### [Assignment]
Nothing in the records that follow should differ once you have copied them out.

----------------------------------------
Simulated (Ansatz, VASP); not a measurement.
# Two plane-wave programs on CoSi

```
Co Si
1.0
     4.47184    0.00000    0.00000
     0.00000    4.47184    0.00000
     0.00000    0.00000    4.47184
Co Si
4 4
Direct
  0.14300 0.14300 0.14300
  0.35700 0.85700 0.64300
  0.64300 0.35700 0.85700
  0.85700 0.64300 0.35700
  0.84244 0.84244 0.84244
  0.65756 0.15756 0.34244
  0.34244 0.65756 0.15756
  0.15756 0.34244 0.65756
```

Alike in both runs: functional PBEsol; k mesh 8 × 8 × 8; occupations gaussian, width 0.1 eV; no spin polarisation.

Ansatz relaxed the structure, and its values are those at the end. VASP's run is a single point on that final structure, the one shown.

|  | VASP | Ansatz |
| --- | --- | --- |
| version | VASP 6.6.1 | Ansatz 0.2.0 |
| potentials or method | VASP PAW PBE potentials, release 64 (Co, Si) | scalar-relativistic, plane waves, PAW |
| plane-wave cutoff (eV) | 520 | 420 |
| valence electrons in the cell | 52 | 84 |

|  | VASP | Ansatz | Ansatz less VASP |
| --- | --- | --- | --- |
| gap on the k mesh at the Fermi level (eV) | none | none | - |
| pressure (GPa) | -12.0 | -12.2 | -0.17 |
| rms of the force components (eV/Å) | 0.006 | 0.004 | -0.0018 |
----------------------------------------

### [Task result]
Simulated (Ansatz, VASP); not a measurement.
# Two plane-wave programs on CoSi

```
Co Si
1.0
     4.47184    0.00000    0.00000
     0.00000    4.47184    0.00000
     0.00000    0.00000    4.47184
Co Si
4 4
Direct
  0.14300 0.14300 0.14300
  0.35700 0.85700 0.64300
  0.64300 0.35700 0.85700
  0.85700 0.64300 0.35700
  0.84244 0.84244 0.84244
  0.65756 0.15756 0.34244
  0.34244 0.65756 0.15756
  0.15756 0.34244 0.65756
```

Alike in both runs: functional PBEsol; k mesh 8 × 8 × 8; occupations gaussian, width 0.1 eV; no spin polarisation.

Ansatz relaxed the structure, and its values are those at the end. VASP's run is a single point on that final structure, the one shown.

|  | VASP | Ansatz |
| --- | --- | --- |
| version | VASP 6.6.1 | Ansatz 0.2.0 |
| potentials or method | VASP PAW PBE potentials, release 64 (Co, Si) | scalar-relativistic, plane waves, PAW |
| plane-wave cutoff (eV) | 520 | 420 |
| valence electrons in the cell | 52 | 84 |

|  | VASP | Ansatz | Ansatz less VASP |
| --- | --- | --- | --- |
| gap on the k mesh at the Fermi level (eV) | none | none | - |
| pressure (GPa) | -12.0 | -12.2 | -0.17 |
| rms of the force components (eV/Å) | 0.006 | 0.004 | -0.0018 |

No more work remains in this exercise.